(Data to examine Opens)

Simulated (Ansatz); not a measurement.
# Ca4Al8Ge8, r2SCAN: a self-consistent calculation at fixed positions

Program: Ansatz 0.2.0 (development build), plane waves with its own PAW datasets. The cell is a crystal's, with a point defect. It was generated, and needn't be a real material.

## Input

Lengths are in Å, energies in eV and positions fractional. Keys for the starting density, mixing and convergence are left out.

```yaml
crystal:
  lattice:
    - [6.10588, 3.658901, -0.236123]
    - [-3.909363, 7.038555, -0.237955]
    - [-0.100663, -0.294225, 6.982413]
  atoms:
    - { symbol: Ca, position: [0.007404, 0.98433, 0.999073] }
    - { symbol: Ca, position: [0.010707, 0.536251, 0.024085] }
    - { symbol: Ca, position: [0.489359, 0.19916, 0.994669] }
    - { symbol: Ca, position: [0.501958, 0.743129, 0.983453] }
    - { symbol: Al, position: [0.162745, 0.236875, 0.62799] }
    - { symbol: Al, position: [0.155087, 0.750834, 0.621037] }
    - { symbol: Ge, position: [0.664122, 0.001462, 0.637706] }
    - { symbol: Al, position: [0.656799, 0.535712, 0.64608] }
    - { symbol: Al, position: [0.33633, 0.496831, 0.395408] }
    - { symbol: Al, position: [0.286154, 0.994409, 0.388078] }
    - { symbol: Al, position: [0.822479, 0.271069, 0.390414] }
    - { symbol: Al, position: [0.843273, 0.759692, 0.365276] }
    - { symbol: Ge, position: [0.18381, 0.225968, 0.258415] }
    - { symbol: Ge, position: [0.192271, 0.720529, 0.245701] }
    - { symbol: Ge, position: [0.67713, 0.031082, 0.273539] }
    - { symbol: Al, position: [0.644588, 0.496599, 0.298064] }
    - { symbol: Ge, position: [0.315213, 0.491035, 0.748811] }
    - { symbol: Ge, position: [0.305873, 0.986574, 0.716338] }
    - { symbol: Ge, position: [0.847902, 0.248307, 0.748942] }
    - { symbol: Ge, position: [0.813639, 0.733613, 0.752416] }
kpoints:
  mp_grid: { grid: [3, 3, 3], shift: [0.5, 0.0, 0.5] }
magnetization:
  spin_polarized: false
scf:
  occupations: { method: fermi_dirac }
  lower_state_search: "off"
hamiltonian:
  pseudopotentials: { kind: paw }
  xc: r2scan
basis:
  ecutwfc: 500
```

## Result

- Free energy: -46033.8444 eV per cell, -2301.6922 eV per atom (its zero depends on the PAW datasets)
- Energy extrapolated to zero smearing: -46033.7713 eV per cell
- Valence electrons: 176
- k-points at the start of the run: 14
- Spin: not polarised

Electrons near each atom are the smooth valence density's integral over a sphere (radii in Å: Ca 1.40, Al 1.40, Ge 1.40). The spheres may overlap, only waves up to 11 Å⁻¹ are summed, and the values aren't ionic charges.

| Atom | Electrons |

(Data to examine Closes)

#### [Work item]
Quote the listing above from its first line to the line with "- Energy extrapolated", inclusive, and add nothing.

#### [Exercise output]
Simulated (Ansatz); not a measurement.
# Ca4Al8Ge8, r2SCAN: a self-consistent calculation at fixed positions

Program: Ansatz 0.2.0 (development build), plane waves with its own PAW datasets. The cell is a crystal's, with a point defect. It was generated, and needn't be a real material.

## Input

Lengths are in Å, energies in eV and positions fractional. Keys for the starting density, mixing and convergence are left out.

```yaml
crystal:
  lattice:
    - [6.10588, 3.658901, -0.236123]
    - [-3.909363, 7.038555, -0.237955]
    - [-0.100663, -0.294225, 6.982413]
  atoms:
    - { symbol: Ca, position: [0.007404, 0.98433, 0.999073] }
    - { symbol: Ca, position: [0.010707, 0.536251, 0.024085] }
    - { symbol: Ca, position: [0.489359, 0.19916, 0.994669] }
    - { symbol: Ca, position: [0.501958, 0.743129, 0.983453] }
    - { symbol: Al, position: [0.162745, 0.236875, 0.62799] }
    - { symbol: Al, position: [0.155087, 0.750834, 0.621037] }
    - { symbol: Ge, position: [0.664122, 0.001462, 0.637706] }
    - { symbol: Al, position: [0.656799, 0.535712, 0.64608] }
    - { symbol: Al, position: [0.33633, 0.496831, 0.395408] }
    - { symbol: Al, position: [0.286154, 0.994409, 0.388078] }
    - { symbol: Al, position: [0.822479, 0.271069, 0.390414] }
    - { symbol: Al, position: [0.843273, 0.759692, 0.365276] }
    - { symbol: Ge, position: [0.18381, 0.225968, 0.258415] }
    - { symbol: Ge, position: [0.192271, 0.720529, 0.245701] }
    - { symbol: Ge, position: [0.67713, 0.031082, 0.273539] }
    - { symbol: Al, position: [0.644588, 0.496599, 0.298064] }
    - { symbol: Ge, position: [0.315213, 0.491035, 0.748811] }
    - { symbol: Ge, position: [0.305873, 0.986574, 0.716338] }
    - { symbol: Ge, position: [0.847902, 0.248307, 0.748942] }
    - { symbol: Ge, position: [0.813639, 0.733613, 0.752416] }
kpoints:
  mp_grid: { grid: [3, 3, 3], shift: [0.5, 0.0, 0.5] }
magnetization:
  spin_polarized: false
scf:
  occupations: { method: fermi_dirac }
  lower_state_search: "off"
hamiltonian:
  pseudopotentials: { kind: paw }
  xc: r2scan
basis:
  ecutwfc: 500
```

## Result

- Free energy: -46033.8444 eV per cell, -2301.6922 eV per atom (its zero depends on the PAW datasets)
- Energy extrapolated to zero smearing: -46033.7713 eV per cell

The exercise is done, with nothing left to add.